WORK REQUEST: Transcribe exactly the span of lines that begins the records and ends with the line holding "A guess keeps", both boundary lines included.

THE DATA Start Marker

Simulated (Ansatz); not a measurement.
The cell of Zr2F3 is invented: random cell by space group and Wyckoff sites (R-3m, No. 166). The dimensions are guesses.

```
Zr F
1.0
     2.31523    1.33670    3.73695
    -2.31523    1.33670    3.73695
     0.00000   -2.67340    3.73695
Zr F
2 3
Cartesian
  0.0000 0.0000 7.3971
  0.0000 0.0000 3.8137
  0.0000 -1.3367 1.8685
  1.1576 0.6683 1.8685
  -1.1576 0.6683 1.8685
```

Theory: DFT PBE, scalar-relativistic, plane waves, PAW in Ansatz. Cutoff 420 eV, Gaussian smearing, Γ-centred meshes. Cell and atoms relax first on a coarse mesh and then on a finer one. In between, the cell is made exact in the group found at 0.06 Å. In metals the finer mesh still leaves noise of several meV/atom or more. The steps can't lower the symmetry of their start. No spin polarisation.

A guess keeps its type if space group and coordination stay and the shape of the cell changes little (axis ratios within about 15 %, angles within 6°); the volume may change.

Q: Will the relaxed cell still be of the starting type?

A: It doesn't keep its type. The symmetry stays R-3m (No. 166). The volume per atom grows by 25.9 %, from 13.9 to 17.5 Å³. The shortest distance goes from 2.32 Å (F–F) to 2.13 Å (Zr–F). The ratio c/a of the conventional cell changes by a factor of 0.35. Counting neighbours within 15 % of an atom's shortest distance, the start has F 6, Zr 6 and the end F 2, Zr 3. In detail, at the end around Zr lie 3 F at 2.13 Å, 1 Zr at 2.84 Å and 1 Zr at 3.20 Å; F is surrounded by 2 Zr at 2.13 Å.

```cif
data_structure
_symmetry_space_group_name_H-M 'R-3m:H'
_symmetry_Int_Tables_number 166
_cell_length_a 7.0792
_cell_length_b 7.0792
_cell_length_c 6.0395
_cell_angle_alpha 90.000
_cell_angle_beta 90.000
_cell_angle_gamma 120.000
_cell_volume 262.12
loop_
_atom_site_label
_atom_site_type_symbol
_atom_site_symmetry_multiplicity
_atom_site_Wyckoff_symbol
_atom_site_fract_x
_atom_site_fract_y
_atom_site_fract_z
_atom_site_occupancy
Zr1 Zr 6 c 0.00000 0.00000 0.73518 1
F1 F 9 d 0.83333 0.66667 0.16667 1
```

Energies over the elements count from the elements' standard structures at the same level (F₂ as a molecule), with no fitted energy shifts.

THE DATA End Marker

WORKED SOLUTION:
Simulated (Ansatz); not a measurement.
The cell of Zr2F3 is invented: random cell by space group and Wyckoff sites (R-3m, No. 166). The dimensions are guesses.

```
Zr F
1.0
     2.31523    1.33670    3.73695
    -2.31523    1.33670    3.73695
     0.00000   -2.67340    3.73695
Zr F
2 3
Cartesian
  0.0000 0.0000 7.3971
  0.0000 0.0000 3.8137
  0.0000 -1.3367 1.8685
  1.1576 0.6683 1.8685
  -1.1576 0.6683 1.8685
```

Theory: DFT PBE, scalar-relativistic, plane waves, PAW in Ansatz. Cutoff 420 eV, Gaussian smearing, Γ-centred meshes. Cell and atoms relax first on a coarse mesh and then on a finer one. In between, the cell is made exact in the group found at 0.06 Å. In metals the finer mesh still leaves noise of several meV/atom or more. The steps can't lower the symmetry of their start. No spin polarisation.

A guess keeps its type if space group and coordination stay and the shape of the cell changes little (axis ratios within about 15 %, angles within 6°); the volume may change.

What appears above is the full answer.